Brief – Reproduce all records exactly.

####################
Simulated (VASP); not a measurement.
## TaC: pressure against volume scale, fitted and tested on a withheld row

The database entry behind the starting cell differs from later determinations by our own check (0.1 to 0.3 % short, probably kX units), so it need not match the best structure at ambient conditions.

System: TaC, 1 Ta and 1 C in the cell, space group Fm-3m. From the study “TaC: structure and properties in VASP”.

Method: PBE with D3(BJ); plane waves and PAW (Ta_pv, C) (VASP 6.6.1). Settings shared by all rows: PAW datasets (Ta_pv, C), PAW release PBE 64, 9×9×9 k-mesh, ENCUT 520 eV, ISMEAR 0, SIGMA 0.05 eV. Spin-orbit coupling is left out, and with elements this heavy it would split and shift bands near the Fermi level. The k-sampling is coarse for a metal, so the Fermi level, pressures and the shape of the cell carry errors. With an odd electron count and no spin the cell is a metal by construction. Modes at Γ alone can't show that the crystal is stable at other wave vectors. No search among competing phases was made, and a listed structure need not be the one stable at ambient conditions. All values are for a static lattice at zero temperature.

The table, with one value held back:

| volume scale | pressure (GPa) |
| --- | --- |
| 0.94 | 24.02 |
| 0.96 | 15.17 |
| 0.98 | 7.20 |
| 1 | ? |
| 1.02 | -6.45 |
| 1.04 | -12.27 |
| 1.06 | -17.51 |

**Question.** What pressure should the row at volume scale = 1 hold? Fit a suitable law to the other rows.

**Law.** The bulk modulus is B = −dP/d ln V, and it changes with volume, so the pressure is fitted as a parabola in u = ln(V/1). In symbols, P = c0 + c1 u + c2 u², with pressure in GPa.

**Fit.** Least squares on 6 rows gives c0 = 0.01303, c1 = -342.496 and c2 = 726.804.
####################

Written reply –
Simulated (VASP); not a measurement.
## TaC: pressure against volume scale, fitted and tested on a withheld row

The database entry behind the starting cell differs from later determinations by our own check (0.1 to 0.3 % short, probably kX units), so it need not match the best structure at ambient conditions.

System: TaC, 1 Ta and 1 C in the cell, space group Fm-3m. From the study “TaC: structure and properties in VASP”.

Method: PBE with D3(BJ); plane waves and PAW (Ta_pv, C) (VASP 6.6.1). Settings shared by all rows: PAW datasets (Ta_pv, C), PAW release PBE 64, 9×9×9 k-mesh, ENCUT 520 eV, ISMEAR 0, SIGMA 0.05 eV. Spin-orbit coupling is left out, and with elements this heavy it would split and shift bands near the Fermi level. The k-sampling is coarse for a metal, so the Fermi level, pressures and the shape of the cell carry errors. With an odd electron count and no spin the cell is a metal by construction. Modes at Γ alone can't show that the crystal is stable at other wave vectors. No search among competing phases was made, and a listed structure need not be the one stable at ambient conditions. All values are for a static lattice at zero temperature.

The table, with one value held back:

| volume scale | pressure (GPa) |
| --- | --- |
| 0.94 | 24.02 |
| 0.96 | 15.17 |
| 0.98 | 7.20 |
| 1 | ? |
| 1.02 | -6.45 |
| 1.04 | -12.27 |
| 1.06 | -17.51 |

**Question.** What pressure should the row at volume scale = 1 hold? Fit a suitable law to the other rows.

**Law.** The bulk modulus is B = −dP/d ln V, and it changes with volume, so the pressure is fitted as a parabola in u = ln(V/1). In symbols, P = c0 + c1 u + c2 u², with pressure in GPa.

**Fit.** Least squares on 6 rows gives c0 = 0.01303, c1 = -342.496 and c2 = 726.804.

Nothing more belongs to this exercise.